--- Data section Enclosed Below ---

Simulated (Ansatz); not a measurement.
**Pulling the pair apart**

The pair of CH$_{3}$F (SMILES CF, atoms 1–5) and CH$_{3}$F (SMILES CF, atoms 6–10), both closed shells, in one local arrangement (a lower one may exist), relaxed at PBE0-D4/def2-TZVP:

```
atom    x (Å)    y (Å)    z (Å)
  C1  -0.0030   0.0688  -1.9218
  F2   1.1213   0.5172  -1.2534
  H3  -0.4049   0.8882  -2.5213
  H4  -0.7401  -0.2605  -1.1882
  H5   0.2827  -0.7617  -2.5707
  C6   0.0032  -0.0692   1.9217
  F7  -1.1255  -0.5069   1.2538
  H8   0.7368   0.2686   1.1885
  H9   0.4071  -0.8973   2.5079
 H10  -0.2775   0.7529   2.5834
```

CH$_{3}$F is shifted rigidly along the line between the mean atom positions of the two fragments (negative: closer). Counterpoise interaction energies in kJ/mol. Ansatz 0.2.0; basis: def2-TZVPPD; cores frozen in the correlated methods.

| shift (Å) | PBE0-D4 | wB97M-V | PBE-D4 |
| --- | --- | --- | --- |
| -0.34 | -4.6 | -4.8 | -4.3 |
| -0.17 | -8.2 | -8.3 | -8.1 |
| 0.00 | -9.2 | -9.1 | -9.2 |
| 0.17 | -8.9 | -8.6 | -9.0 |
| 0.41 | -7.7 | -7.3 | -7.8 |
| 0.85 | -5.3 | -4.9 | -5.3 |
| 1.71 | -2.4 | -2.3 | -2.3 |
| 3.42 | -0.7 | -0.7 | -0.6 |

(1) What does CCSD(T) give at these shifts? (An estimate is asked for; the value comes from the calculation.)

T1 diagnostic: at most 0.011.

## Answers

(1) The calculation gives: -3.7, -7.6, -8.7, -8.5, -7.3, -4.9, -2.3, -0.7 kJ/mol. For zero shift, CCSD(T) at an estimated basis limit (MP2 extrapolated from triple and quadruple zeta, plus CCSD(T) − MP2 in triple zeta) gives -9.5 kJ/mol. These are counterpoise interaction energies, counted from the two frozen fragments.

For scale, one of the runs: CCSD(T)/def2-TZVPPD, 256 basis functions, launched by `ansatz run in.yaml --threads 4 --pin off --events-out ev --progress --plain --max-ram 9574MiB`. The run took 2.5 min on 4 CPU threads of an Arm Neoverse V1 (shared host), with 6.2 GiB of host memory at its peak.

--- End of Enclosed Data section ---

Up to and including the line with "(1) The calculation", repeat the entries exactly, beginning at their first line.

Simulated (Ansatz); not a measurement.
**Pulling the pair apart**

The pair of CH$_{3}$F (SMILES CF, atoms 1–5) and CH$_{3}$F (SMILES CF, atoms 6–10), both closed shells, in one local arrangement (a lower one may exist), relaxed at PBE0-D4/def2-TZVP:

```
atom    x (Å)    y (Å)    z (Å)
  C1  -0.0030   0.0688  -1.9218
  F2   1.1213   0.5172  -1.2534
  H3  -0.4049   0.8882  -2.5213
  H4  -0.7401  -0.2605  -1.1882
  H5   0.2827  -0.7617  -2.5707
  C6   0.0032  -0.0692   1.9217
  F7  -1.1255  -0.5069   1.2538
  H8   0.7368   0.2686   1.1885
  H9   0.4071  -0.8973   2.5079
 H10  -0.2775   0.7529   2.5834
```

CH$_{3}$F is shifted rigidly along the line between the mean atom positions of the two fragments (negative: closer). Counterpoise interaction energies in kJ/mol. Ansatz 0.2.0; basis: def2-TZVPPD; cores frozen in the correlated methods.

| shift (Å) | PBE0-D4 | wB97M-V | PBE-D4 |
| --- | --- | --- | --- |
| -0.34 | -4.6 | -4.8 | -4.3 |
| -0.17 | -8.2 | -8.3 | -8.1 |
| 0.00 | -9.2 | -9.1 | -9.2 |
| 0.17 | -8.9 | -8.6 | -9.0 |
| 0.41 | -7.7 | -7.3 | -7.8 |
| 0.85 | -5.3 | -4.9 | -5.3 |
| 1.71 | -2.4 | -2.3 | -2.3 |
| 3.42 | -0.7 | -0.7 | -0.6 |

(1) What does CCSD(T) give at these shifts? (An estimate is asked for; the value comes from the calculation.)

T1 diagnostic: at most 0.011.

## Answers

(1) The calculation gives: -3.7, -7.6, -8.7, -8.5, -7.3, -4.9, -2.3, -0.7 kJ/mol. For zero shift, CCSD(T) at an estimated basis limit (MP2 extrapolated from triple and quadruple zeta, plus CCSD(T) − MP2 in triple zeta) gives -9.5 kJ/mol. These are counterpoise interaction energies, counted from the two frozen fragments.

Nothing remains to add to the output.